Exercise data
»»

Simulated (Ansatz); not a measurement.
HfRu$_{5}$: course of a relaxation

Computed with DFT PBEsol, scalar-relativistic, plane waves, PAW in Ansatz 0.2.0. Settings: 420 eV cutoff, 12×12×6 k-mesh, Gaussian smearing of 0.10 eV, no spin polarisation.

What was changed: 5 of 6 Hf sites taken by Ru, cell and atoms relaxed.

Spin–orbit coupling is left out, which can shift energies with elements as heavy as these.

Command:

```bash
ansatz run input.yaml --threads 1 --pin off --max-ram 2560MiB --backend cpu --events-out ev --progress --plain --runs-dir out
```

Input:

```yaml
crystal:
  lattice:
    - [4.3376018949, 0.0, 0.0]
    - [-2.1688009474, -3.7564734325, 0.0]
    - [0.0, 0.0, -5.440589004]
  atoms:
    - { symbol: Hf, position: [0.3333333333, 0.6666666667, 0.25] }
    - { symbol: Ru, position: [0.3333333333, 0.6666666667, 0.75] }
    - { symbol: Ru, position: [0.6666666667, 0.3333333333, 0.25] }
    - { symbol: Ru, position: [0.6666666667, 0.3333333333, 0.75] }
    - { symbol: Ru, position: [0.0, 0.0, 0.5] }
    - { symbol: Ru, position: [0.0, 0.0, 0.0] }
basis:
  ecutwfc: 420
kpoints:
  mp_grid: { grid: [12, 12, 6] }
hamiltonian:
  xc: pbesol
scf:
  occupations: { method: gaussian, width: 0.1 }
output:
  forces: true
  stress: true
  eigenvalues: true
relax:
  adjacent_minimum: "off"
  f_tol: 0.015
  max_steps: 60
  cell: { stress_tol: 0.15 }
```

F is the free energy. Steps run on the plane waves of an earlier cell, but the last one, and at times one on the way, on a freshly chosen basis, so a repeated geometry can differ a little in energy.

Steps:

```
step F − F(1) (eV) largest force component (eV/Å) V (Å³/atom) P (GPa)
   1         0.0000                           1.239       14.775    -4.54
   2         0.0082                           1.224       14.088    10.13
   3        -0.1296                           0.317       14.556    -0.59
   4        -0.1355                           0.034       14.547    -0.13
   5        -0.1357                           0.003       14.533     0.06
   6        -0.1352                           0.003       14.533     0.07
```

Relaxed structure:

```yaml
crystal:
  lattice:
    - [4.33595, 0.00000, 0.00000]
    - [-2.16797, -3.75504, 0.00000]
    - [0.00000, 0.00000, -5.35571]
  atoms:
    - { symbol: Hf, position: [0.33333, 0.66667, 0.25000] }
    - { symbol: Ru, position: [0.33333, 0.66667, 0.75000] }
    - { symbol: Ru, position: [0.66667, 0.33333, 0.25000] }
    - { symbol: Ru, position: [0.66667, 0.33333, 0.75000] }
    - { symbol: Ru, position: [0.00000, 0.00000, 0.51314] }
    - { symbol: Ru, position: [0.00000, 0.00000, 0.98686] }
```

««

Work task
Each line from the top of the records above through the line containing "What was changed: 5" needs to be transcribed exactly, and no line after it.

Expected answer
Simulated (Ansatz); not a measurement.
HfRu$_{5}$: course of a relaxation

Computed with DFT PBEsol, scalar-relativistic, plane waves, PAW in Ansatz 0.2.0. Settings: 420 eV cutoff, 12×12×6 k-mesh, Gaussian smearing of 0.10 eV, no spin polarisation.

What was changed: 5 of 6 Hf sites taken by Ru, cell and atoms relaxed.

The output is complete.